Assigned task —
Each entry should be written out again exactly, so that nothing is lost.

Information provided —
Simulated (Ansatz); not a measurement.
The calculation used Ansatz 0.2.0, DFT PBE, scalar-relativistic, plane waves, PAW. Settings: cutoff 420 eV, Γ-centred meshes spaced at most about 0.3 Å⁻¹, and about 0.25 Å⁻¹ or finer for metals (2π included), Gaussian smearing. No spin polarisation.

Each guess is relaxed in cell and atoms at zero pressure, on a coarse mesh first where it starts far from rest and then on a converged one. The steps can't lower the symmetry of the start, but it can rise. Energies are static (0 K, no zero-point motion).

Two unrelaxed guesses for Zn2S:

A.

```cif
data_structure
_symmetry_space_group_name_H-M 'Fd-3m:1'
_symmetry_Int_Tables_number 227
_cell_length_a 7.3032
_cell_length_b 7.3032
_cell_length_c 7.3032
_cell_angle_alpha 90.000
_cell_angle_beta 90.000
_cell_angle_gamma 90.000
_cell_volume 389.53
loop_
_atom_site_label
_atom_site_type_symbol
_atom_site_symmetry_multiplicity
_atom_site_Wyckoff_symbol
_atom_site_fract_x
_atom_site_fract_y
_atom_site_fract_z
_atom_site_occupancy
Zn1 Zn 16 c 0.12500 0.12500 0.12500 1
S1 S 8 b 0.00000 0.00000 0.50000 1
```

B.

Task result —
Simulated (Ansatz); not a measurement.
The calculation used Ansatz 0.2.0, DFT PBE, scalar-relativistic, plane waves, PAW. Settings: cutoff 420 eV, Γ-centred meshes spaced at most about 0.3 Å⁻¹, and about 0.25 Å⁻¹ or finer for metals (2π included), Gaussian smearing. No spin polarisation.

Each guess is relaxed in cell and atoms at zero pressure, on a coarse mesh first where it starts far from rest and then on a converged one. The steps can't lower the symmetry of the start, but it can rise. Energies are static (0 K, no zero-point motion).

Two unrelaxed guesses for Zn2S:

A.

```cif
data_structure
_symmetry_space_group_name_H-M 'Fd-3m:1'
_symmetry_Int_Tables_number 227
_cell_length_a 7.3032
_cell_length_b 7.3032
_cell_length_c 7.3032
_cell_angle_alpha 90.000
_cell_angle_beta 90.000
_cell_angle_gamma 90.000
_cell_volume 389.53
loop_
_atom_site_label
_atom_site_type_symbol
_atom_site_symmetry_multiplicity
_atom_site_Wyckoff_symbol
_atom_site_fract_x
_atom_site_fract_y
_atom_site_fract_z
_atom_site_occupancy
Zn1 Zn 16 c 0.12500 0.12500 0.12500 1
S1 S 8 b 0.00000 0.00000 0.50000 1
```

B.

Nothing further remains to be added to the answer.